* [Assigned task]: Type the entries out once more. Match them exactly.

····················

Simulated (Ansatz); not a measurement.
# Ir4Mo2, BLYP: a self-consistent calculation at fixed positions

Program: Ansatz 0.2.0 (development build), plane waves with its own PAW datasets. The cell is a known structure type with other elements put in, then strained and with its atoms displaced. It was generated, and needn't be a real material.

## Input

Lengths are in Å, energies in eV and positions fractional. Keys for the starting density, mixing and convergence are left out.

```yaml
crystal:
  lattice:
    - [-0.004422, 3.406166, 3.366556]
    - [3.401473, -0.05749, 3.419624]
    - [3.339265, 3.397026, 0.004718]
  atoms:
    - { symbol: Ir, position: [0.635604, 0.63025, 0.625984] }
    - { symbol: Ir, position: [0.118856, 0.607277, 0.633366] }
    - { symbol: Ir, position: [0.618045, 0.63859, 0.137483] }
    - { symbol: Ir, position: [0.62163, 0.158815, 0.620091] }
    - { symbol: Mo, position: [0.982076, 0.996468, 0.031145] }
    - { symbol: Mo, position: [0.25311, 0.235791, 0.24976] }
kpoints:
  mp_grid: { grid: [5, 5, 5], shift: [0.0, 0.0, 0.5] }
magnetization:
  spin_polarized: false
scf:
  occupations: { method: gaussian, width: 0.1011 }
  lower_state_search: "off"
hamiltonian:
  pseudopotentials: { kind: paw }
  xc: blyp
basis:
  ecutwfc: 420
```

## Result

····················

* [Exercise response]:
Simulated (Ansatz); not a measurement.
# Ir4Mo2, BLYP: a self-consistent calculation at fixed positions

Program: Ansatz 0.2.0 (development build), plane waves with its own PAW datasets. The cell is a known structure type with other elements put in, then strained and with its atoms displaced. It was generated, and needn't be a real material.

## Input

Lengths are in Å, energies in eV and positions fractional. Keys for the starting density, mixing and convergence are left out.

```yaml
crystal:
  lattice:
    - [-0.004422, 3.406166, 3.366556]
    - [3.401473, -0.05749, 3.419624]
    - [3.339265, 3.397026, 0.004718]
  atoms:
    - { symbol: Ir, position: [0.635604, 0.63025, 0.625984] }
    - { symbol: Ir, position: [0.118856, 0.607277, 0.633366] }
    - { symbol: Ir, position: [0.618045, 0.63859, 0.137483] }
    - { symbol: Ir, position: [0.62163, 0.158815, 0.620091] }
    - { symbol: Mo, position: [0.982076, 0.996468, 0.031145] }
    - { symbol: Mo, position: [0.25311, 0.235791, 0.24976] }
kpoints:
  mp_grid: { grid: [5, 5, 5], shift: [0.0, 0.0, 0.5] }
magnetization:
  spin_polarized: false
scf:
  occupations: { method: gaussian, width: 0.1011 }
  lower_state_search: "off"
hamiltonian:
  pseudopotentials: { kind: paw }
  xc: blyp
basis:
  ecutwfc: 420
```

## Result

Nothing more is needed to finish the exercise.